All of the records must be repeated exactly.

**EXTRACTED ENTRIES**
◆ ◆ ◆

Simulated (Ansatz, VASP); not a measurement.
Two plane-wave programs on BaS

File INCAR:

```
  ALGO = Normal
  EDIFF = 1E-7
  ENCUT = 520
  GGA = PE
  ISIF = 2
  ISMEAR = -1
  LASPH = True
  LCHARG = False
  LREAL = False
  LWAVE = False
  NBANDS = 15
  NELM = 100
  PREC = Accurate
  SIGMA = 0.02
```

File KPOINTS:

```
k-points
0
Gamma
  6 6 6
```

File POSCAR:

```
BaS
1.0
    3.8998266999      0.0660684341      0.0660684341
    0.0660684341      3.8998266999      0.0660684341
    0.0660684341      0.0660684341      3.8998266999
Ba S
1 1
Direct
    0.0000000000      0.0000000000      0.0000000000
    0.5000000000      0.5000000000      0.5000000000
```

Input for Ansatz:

◆ ◆ ◆

**WRITTEN SOLUTION**
Simulated (Ansatz, VASP); not a measurement.
Two plane-wave programs on BaS

File INCAR:

```
  ALGO = Normal
  EDIFF = 1E-7
  ENCUT = 520
  GGA = PE
  ISIF = 2
  ISMEAR = -1
  LASPH = True
  LCHARG = False
  LREAL = False
  LWAVE = False
  NBANDS = 15
  NELM = 100
  PREC = Accurate
  SIGMA = 0.02
```

File KPOINTS:

```
k-points
0
Gamma
  6 6 6
```

File POSCAR:

```
BaS
1.0
    3.8998266999      0.0660684341      0.0660684341
    0.0660684341      3.8998266999      0.0660684341
    0.0660684341      0.0660684341      3.8998266999
Ba S
1 1
Direct
    0.0000000000      0.0000000000      0.0000000000
    0.5000000000      0.5000000000      0.5000000000
```

Input for Ansatz:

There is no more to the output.